▶ _Task item_:
From the first line to the last, reproduce the material exactly.

▶ _Data to examine_:
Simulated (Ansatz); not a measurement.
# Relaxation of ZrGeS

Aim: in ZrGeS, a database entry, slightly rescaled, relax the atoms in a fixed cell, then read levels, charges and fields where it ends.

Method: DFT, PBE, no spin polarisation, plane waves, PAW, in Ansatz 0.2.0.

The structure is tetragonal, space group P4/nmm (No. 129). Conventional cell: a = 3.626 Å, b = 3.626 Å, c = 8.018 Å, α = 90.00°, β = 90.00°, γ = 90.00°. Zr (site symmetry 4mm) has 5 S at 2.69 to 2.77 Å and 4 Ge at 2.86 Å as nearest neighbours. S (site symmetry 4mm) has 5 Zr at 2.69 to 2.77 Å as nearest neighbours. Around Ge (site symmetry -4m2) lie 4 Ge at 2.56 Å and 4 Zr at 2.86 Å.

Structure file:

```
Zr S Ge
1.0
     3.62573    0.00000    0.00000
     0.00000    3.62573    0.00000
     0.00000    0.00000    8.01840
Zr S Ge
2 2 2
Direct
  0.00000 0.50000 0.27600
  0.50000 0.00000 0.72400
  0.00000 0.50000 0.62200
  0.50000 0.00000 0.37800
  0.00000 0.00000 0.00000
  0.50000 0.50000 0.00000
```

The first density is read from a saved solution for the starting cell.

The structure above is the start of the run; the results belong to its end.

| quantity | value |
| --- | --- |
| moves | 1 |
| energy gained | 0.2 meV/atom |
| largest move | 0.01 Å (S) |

▶ _Task output_:
Simulated (Ansatz); not a measurement.
# Relaxation of ZrGeS

Aim: in ZrGeS, a database entry, slightly rescaled, relax the atoms in a fixed cell, then read levels, charges and fields where it ends.

Method: DFT, PBE, no spin polarisation, plane waves, PAW, in Ansatz 0.2.0.

The structure is tetragonal, space group P4/nmm (No. 129). Conventional cell: a = 3.626 Å, b = 3.626 Å, c = 8.018 Å, α = 90.00°, β = 90.00°, γ = 90.00°. Zr (site symmetry 4mm) has 5 S at 2.69 to 2.77 Å and 4 Ge at 2.86 Å as nearest neighbours. S (site symmetry 4mm) has 5 Zr at 2.69 to 2.77 Å as nearest neighbours. Around Ge (site symmetry -4m2) lie 4 Ge at 2.56 Å and 4 Zr at 2.86 Å.

Structure file:

```
Zr S Ge
1.0
     3.62573    0.00000    0.00000
     0.00000    3.62573    0.00000
     0.00000    0.00000    8.01840
Zr S Ge
2 2 2
Direct
  0.00000 0.50000 0.27600
  0.50000 0.00000 0.72400
  0.00000 0.50000 0.62200
  0.50000 0.00000 0.37800
  0.00000 0.00000 0.00000
  0.50000 0.50000 0.00000
```

The first density is read from a saved solution for the starting cell.

The structure above is the start of the run; the results belong to its end.

| quantity | value |
| --- | --- |
| moves | 1 |
| energy gained | 0.2 meV/atom |
| largest move | 0.01 Å (S) |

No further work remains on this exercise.